Retype the records below from their first line through the line containing "the changed structure?", and include nothing else.

┏━━
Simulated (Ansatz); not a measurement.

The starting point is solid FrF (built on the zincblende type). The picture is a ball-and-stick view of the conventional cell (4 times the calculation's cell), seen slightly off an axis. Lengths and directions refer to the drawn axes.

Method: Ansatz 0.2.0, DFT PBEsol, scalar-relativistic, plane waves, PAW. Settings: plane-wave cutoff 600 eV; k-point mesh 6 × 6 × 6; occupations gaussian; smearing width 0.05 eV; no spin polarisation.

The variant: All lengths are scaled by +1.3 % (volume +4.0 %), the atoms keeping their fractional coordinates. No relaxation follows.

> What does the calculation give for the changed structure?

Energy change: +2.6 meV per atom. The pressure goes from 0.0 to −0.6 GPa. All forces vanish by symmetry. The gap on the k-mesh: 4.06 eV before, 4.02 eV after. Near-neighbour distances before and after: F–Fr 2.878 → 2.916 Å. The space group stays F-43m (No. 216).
┗━━

Expected answer:
Simulated (Ansatz); not a measurement.

The starting point is solid FrF (built on the zincblende type). The picture is a ball-and-stick view of the conventional cell (4 times the calculation's cell), seen slightly off an axis. Lengths and directions refer to the drawn axes.

Method: Ansatz 0.2.0, DFT PBEsol, scalar-relativistic, plane waves, PAW. Settings: plane-wave cutoff 600 eV; k-point mesh 6 × 6 × 6; occupations gaussian; smearing width 0.05 eV; no spin polarisation.

The variant: All lengths are scaled by +1.3 % (volume +4.0 %), the atoms keeping their fractional coordinates. No relaxation follows.

> What does the calculation give for the changed structure?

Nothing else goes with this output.